### Dataset excerpts
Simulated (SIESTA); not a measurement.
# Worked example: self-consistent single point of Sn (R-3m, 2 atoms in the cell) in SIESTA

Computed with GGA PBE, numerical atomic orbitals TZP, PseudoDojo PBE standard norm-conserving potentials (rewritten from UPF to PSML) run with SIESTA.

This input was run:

### Assigned task
All of the entries above are to be printed again exactly.

### Task solution
Simulated (SIESTA); not a measurement.
# Worked example: self-consistent single point of Sn (R-3m, 2 atoms in the cell) in SIESTA

Computed with GGA PBE, numerical atomic orbitals TZP, PseudoDojo PBE standard norm-conserving potentials (rewritten from UPF to PSML) run with SIESTA.

This input was run:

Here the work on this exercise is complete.